### Work order
Write out the full listing exactly.

+--

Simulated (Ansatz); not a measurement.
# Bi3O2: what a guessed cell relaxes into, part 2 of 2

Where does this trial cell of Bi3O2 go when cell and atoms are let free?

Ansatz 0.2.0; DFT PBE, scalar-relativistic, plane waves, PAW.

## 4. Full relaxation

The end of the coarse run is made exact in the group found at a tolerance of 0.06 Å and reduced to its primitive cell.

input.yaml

+--

### Task solution
Simulated (Ansatz); not a measurement.
# Bi3O2: what a guessed cell relaxes into, part 2 of 2

Where does this trial cell of Bi3O2 go when cell and atoms are let free?

Ansatz 0.2.0; DFT PBE, scalar-relativistic, plane waves, PAW.

## 4. Full relaxation

The end of the coarse run is made exact in the group found at a tolerance of 0.06 Å and reduced to its primitive cell.

input.yaml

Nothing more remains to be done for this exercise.